Start of Block
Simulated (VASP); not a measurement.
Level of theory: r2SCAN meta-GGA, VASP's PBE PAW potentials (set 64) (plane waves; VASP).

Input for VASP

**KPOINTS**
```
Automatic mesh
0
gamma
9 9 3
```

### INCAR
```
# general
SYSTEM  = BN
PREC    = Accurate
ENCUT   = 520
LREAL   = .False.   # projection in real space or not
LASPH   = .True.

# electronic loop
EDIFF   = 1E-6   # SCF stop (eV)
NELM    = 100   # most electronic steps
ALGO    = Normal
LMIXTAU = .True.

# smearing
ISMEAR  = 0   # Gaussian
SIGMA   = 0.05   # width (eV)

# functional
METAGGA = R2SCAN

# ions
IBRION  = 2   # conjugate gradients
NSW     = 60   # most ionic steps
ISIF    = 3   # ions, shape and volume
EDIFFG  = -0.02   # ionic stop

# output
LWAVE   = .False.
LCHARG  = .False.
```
End of Block

— Brief —
Line by line, copy the data above.

— Answer box —
Simulated (VASP); not a measurement.
Level of theory: r2SCAN meta-GGA, VASP's PBE PAW potentials (set 64) (plane waves; VASP).

Input for VASP

**KPOINTS**
```
Automatic mesh
0
gamma
9 9 3
```

### INCAR
```
# general
SYSTEM  = BN
PREC    = Accurate
ENCUT   = 520
LREAL   = .False.   # projection in real space or not
LASPH   = .True.

# electronic loop
EDIFF   = 1E-6   # SCF stop (eV)
NELM    = 100   # most electronic steps
ALGO    = Normal
LMIXTAU = .True.

# smearing
ISMEAR  = 0   # Gaussian
SIGMA   = 0.05   # width (eV)

# functional
METAGGA = R2SCAN

# ions
IBRION  = 2   # conjugate gradients
NSW     = 60   # most ionic steps
ISIF    = 3   # ions, shape and volume
EDIFFG  = -0.02   # ionic stop

# output
LWAVE   = .False.
LCHARG  = .False.
```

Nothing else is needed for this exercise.